(SUPPLIED RECORDS Opens)

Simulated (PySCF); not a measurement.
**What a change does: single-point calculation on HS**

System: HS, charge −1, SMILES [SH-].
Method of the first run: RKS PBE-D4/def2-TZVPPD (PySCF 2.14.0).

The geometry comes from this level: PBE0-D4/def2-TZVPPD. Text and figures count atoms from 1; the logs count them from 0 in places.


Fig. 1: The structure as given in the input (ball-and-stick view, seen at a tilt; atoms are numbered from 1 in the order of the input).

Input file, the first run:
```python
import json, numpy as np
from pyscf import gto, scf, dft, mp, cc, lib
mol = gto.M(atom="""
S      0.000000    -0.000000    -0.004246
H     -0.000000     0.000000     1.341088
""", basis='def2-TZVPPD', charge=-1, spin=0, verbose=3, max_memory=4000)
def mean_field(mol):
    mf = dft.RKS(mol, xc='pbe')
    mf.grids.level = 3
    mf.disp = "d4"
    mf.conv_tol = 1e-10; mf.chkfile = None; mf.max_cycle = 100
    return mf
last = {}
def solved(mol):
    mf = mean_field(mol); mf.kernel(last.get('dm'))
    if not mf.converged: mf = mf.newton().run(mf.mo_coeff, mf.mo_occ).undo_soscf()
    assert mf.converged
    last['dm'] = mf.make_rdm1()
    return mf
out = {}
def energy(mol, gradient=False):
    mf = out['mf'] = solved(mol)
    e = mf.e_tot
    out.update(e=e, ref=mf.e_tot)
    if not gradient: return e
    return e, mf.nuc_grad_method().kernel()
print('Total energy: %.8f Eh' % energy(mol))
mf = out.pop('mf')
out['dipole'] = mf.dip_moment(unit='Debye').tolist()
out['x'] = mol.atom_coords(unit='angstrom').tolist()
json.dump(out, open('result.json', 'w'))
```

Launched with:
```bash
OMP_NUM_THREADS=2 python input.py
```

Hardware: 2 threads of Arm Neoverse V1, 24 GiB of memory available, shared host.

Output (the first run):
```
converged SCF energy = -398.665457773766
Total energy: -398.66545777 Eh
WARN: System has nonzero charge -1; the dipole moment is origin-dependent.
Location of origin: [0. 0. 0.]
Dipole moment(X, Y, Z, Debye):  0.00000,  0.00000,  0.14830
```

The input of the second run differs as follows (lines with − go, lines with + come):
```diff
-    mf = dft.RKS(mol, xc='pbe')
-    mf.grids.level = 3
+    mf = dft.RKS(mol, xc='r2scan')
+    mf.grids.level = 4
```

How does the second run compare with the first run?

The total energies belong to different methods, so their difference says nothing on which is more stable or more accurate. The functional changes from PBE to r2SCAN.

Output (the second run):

(SUPPLIED RECORDS Closes)

→ **BRIEF**: Copy the records above exactly, from the first line through the line containing "The geometry comes", and include nothing else.

→ **ANSWER SPACE**:
Simulated (PySCF); not a measurement.
**What a change does: single-point calculation on HS**

System: HS, charge −1, SMILES [SH-].
Method of the first run: RKS PBE-D4/def2-TZVPPD (PySCF 2.14.0).

The geometry comes from this level: PBE0-D4/def2-TZVPPD. Text and figures count atoms from 1; the logs count them from 0 in places.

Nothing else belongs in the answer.